=====
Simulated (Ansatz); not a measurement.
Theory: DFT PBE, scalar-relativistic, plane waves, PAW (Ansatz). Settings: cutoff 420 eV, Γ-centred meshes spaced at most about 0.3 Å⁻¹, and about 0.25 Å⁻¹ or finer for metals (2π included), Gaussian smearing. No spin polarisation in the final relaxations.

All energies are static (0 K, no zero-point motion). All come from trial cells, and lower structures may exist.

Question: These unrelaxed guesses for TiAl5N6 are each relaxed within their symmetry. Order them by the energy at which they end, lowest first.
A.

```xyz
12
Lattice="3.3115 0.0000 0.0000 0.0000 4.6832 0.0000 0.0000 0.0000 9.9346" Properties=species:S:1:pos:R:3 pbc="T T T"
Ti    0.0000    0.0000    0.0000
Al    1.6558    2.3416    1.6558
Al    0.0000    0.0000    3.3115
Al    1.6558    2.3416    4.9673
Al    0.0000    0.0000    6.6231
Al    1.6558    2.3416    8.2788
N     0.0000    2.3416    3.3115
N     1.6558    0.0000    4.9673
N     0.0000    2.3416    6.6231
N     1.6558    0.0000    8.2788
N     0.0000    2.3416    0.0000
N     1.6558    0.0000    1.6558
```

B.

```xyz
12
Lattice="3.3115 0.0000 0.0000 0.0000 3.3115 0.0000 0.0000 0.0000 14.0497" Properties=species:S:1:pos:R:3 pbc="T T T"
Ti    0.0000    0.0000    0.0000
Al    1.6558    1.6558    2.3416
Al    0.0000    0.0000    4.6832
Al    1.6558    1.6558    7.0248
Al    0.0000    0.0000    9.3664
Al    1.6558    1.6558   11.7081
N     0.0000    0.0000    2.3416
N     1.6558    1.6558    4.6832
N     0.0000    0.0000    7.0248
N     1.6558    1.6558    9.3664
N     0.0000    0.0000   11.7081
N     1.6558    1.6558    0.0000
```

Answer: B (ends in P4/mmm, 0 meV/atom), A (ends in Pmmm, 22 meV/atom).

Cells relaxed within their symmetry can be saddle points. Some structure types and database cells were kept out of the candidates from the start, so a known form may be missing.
=====

Brief: Reproduce exactly the lines from the beginning of the entries above up to and including the line that contains "All energies are".

Exercise result:
Simulated (Ansatz); not a measurement.
Theory: DFT PBE, scalar-relativistic, plane waves, PAW (Ansatz). Settings: cutoff 420 eV, Γ-centred meshes spaced at most about 0.3 Å⁻¹, and about 0.25 Å⁻¹ or finer for metals (2π included), Gaussian smearing. No spin polarisation in the final relaxations.

All energies are static (0 K, no zero-point motion). All come from trial cells, and lower structures may exist.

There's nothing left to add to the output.